------------------------------------------------------------------------
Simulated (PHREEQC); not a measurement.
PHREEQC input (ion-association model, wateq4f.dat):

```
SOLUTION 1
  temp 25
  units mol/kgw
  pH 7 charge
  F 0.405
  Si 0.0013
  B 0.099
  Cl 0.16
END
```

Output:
------------------------------------------------------------------------

* EXERCISE
Give every entry in the listing above again, exactly as written.

* WORKED SOLUTION
Simulated (PHREEQC); not a measurement.
PHREEQC input (ion-association model, wateq4f.dat):

```
SOLUTION 1
  temp 25
  units mol/kgw
  pH 7 charge
  F 0.405
  Si 0.0013
  B 0.099
  Cl 0.16
END
```

Output:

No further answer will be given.